[Work instruction]
Exactly as they appear, copy the lines from the start of the entries below to the line containing "# Cu2Sc2O4, PBE", both ends included.

[Data listing]
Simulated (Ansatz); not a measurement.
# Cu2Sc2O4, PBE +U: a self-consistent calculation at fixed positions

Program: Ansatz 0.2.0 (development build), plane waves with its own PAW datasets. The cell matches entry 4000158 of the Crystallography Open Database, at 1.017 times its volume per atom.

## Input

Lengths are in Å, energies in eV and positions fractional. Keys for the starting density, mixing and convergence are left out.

[Response]
Simulated (Ansatz); not a measurement.
# Cu2Sc2O4, PBE +U: a self-consistent calculation at fixed positions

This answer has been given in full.